• [WORK ITEM]: Give back the records in their entirety, exactly.

= = = = =

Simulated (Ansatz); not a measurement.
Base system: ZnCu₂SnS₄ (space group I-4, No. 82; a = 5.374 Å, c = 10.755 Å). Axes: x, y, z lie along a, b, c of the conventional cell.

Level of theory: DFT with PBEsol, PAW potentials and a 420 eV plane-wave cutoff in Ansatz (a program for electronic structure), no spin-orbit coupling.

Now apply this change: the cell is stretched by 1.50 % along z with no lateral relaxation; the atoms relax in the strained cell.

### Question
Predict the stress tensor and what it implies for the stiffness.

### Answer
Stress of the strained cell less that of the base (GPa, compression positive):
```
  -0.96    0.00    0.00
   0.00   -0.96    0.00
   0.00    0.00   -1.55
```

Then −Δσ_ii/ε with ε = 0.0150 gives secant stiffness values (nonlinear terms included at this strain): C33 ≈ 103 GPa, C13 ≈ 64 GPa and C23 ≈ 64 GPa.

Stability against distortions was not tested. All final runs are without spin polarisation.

= = = = =

• [ANSWER SECTION]:
Simulated (Ansatz); not a measurement.
Base system: ZnCu₂SnS₄ (space group I-4, No. 82; a = 5.374 Å, c = 10.755 Å). Axes: x, y, z lie along a, b, c of the conventional cell.

Level of theory: DFT with PBEsol, PAW potentials and a 420 eV plane-wave cutoff in Ansatz (a program for electronic structure), no spin-orbit coupling.

Now apply this change: the cell is stretched by 1.50 % along z with no lateral relaxation; the atoms relax in the strained cell.

### Question
Predict the stress tensor and what it implies for the stiffness.

### Answer
Stress of the strained cell less that of the base (GPa, compression positive):
```
  -0.96    0.00    0.00
   0.00   -0.96    0.00
   0.00    0.00   -1.55
```

Then −Δσ_ii/ε with ε = 0.0150 gives secant stiffness values (nonlinear terms included at this strain): C33 ≈ 103 GPa, C13 ≈ 64 GPa and C23 ≈ 64 GPa.

Stability against distortions was not tested. All final runs are without spin polarisation.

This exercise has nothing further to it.